■ INPUT DATA
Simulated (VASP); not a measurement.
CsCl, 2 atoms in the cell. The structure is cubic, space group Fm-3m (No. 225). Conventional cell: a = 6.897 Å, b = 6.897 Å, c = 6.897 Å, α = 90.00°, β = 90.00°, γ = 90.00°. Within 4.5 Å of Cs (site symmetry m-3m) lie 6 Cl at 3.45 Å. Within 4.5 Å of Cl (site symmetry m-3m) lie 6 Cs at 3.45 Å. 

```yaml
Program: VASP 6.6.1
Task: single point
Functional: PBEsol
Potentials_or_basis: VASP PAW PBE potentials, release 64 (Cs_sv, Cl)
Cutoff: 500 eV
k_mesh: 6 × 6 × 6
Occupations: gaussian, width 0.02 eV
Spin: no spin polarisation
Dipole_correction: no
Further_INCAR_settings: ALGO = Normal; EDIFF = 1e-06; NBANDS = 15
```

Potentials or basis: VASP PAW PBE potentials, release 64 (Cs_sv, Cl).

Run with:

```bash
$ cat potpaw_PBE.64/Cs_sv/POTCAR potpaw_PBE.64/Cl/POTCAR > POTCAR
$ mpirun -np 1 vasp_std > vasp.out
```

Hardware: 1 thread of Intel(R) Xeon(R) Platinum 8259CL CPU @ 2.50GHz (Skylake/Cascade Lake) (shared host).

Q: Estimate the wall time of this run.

■ BRIEF
Above are the records; retype every one exactly.

■ EXERCISE OUTPUT
Simulated (VASP); not a measurement.
CsCl, 2 atoms in the cell. The structure is cubic, space group Fm-3m (No. 225). Conventional cell: a = 6.897 Å, b = 6.897 Å, c = 6.897 Å, α = 90.00°, β = 90.00°, γ = 90.00°. Within 4.5 Å of Cs (site symmetry m-3m) lie 6 Cl at 3.45 Å. Within 4.5 Å of Cl (site symmetry m-3m) lie 6 Cs at 3.45 Å. 

```yaml
Program: VASP 6.6.1
Task: single point
Functional: PBEsol
Potentials_or_basis: VASP PAW PBE potentials, release 64 (Cs_sv, Cl)
Cutoff: 500 eV
k_mesh: 6 × 6 × 6
Occupations: gaussian, width 0.02 eV
Spin: no spin polarisation
Dipole_correction: no
Further_INCAR_settings: ALGO = Normal; EDIFF = 1e-06; NBANDS = 15
```

Potentials or basis: VASP PAW PBE potentials, release 64 (Cs_sv, Cl).

Run with:

```bash
$ cat potpaw_PBE.64/Cs_sv/POTCAR potpaw_PBE.64/Cl/POTCAR > POTCAR
$ mpirun -np 1 vasp_std > vasp.out
```

Hardware: 1 thread of Intel(R) Xeon(R) Platinum 8259CL CPU @ 2.50GHz (Skylake/Cascade Lake) (shared host).

Q: Estimate the wall time of this run.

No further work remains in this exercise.